##### INFORMATION #####

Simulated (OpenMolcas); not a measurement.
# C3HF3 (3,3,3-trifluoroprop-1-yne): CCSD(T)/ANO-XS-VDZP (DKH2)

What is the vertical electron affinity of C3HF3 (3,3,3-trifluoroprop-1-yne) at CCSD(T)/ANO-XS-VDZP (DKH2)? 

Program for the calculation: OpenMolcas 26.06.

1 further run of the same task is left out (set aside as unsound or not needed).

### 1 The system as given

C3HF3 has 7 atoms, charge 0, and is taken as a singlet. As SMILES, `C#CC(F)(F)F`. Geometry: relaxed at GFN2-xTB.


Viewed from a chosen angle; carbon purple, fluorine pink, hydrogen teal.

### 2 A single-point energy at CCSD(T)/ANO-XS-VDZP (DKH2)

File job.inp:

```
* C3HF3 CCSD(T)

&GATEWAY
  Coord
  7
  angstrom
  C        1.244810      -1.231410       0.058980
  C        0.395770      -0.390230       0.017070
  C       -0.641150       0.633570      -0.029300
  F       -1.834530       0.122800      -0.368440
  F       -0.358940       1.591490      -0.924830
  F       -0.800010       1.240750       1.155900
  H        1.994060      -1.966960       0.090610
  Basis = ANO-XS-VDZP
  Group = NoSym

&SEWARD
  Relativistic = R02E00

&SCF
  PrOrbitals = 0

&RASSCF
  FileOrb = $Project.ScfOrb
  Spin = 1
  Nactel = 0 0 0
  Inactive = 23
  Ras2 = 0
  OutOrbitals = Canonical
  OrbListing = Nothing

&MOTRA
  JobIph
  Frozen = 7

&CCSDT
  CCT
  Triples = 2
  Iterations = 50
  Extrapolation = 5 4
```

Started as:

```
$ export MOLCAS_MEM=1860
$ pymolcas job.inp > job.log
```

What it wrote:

#####

### [ACTIVITY]
Starting at the first line of the data above, retype each line exactly until you reach the line containing "Program for the", and include that line too.

### [TASK SOLUTION]
Simulated (OpenMolcas); not a measurement.
# C3HF3 (3,3,3-trifluoroprop-1-yne): CCSD(T)/ANO-XS-VDZP (DKH2)

What is the vertical electron affinity of C3HF3 (3,3,3-trifluoroprop-1-yne) at CCSD(T)/ANO-XS-VDZP (DKH2)? 

Program for the calculation: OpenMolcas 26.06.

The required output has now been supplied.